**Work request**
What is needed is an exact retyping of the records below, from the first line through the line that contains "0.099599 | 0.099798 |".

======== Record extracts
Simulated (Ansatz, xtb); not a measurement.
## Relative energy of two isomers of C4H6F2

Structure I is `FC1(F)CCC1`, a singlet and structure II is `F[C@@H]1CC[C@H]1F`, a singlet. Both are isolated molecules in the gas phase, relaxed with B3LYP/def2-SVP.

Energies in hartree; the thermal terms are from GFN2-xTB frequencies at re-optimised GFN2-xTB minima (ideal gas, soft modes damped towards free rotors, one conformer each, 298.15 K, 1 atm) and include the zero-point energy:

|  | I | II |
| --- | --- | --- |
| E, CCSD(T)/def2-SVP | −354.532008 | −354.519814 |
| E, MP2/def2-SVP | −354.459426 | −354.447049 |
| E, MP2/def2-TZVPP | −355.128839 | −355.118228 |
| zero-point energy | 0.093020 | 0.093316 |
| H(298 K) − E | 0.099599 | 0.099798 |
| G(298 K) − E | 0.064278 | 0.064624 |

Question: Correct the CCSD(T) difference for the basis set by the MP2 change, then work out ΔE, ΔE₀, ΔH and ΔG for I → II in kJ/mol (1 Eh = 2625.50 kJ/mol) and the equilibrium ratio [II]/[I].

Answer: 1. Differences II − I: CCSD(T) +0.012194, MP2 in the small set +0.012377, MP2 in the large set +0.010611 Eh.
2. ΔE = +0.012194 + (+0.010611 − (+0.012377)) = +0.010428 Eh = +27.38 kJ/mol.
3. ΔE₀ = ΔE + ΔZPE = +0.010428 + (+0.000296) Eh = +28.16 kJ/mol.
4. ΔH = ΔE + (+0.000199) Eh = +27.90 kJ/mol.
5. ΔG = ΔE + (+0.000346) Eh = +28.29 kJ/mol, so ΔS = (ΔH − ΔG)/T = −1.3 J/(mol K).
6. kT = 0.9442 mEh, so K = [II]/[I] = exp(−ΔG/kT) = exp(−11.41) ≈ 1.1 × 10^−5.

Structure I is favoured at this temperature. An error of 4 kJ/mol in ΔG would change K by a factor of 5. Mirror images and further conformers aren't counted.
================

**Solution**
Simulated (Ansatz, xtb); not a measurement.
## Relative energy of two isomers of C4H6F2

Structure I is `FC1(F)CCC1`, a singlet and structure II is `F[C@@H]1CC[C@H]1F`, a singlet. Both are isolated molecules in the gas phase, relaxed with B3LYP/def2-SVP.

Energies in hartree; the thermal terms are from GFN2-xTB frequencies at re-optimised GFN2-xTB minima (ideal gas, soft modes damped towards free rotors, one conformer each, 298.15 K, 1 atm) and include the zero-point energy:

|  | I | II |
| --- | --- | --- |
| E, CCSD(T)/def2-SVP | −354.532008 | −354.519814 |
| E, MP2/def2-SVP | −354.459426 | −354.447049 |
| E, MP2/def2-TZVPP | −355.128839 | −355.118228 |
| zero-point energy | 0.093020 | 0.093316 |
| H(298 K) − E | 0.099599 | 0.099798 |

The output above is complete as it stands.